++++

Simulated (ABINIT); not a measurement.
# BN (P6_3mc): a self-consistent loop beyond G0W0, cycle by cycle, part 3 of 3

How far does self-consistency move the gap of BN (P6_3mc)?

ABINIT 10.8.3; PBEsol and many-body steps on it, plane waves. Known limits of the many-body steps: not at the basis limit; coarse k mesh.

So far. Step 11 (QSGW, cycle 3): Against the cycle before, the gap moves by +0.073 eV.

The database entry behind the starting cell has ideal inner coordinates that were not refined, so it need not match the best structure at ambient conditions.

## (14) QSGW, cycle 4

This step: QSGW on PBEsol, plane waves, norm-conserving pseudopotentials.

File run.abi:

++++

## WORK INSTRUCTION
Would you give the data above again, exactly as written?

## ANSWER AREA
Simulated (ABINIT); not a measurement.
# BN (P6_3mc): a self-consistent loop beyond G0W0, cycle by cycle, part 3 of 3

How far does self-consistency move the gap of BN (P6_3mc)?

ABINIT 10.8.3; PBEsol and many-body steps on it, plane waves. Known limits of the many-body steps: not at the basis limit; coarse k mesh.

So far. Step 11 (QSGW, cycle 3): Against the cycle before, the gap moves by +0.073 eV.

The database entry behind the starting cell has ideal inner coordinates that were not refined, so it need not match the best structure at ambient conditions.

## (14) QSGW, cycle 4

This step: QSGW on PBEsol, plane waves, norm-conserving pseudopotentials.

File run.abi:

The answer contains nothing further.